Beginning with the very first line, please reproduce the entries exactly through the line containing "System: HfS2 (P-3m1), 2".

================================
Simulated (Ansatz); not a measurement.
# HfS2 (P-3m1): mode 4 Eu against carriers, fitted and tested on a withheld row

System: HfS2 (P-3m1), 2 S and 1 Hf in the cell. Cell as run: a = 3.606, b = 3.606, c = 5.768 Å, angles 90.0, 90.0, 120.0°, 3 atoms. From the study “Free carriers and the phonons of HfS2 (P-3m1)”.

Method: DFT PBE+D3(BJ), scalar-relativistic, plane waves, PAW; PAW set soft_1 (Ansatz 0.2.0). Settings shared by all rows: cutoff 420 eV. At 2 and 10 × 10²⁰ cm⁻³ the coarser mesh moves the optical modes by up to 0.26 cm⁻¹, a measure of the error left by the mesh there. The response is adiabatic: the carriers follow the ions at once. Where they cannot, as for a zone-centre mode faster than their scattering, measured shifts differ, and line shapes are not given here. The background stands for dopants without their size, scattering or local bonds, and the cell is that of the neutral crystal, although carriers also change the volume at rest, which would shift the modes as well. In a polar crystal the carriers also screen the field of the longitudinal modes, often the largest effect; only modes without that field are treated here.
================================

WRITTEN SOLUTION ::
Simulated (Ansatz); not a measurement.
# HfS2 (P-3m1): mode 4 Eu against carriers, fitted and tested on a withheld row

System: HfS2 (P-3m1), 2 S and 1 Hf in the cell. Cell as run: a = 3.606, b = 3.606, c = 5.768 Å, angles 90.0, 90.0, 120.0°, 3 atoms. From the study “Free carriers and the phonons of HfS2 (P-3m1)”.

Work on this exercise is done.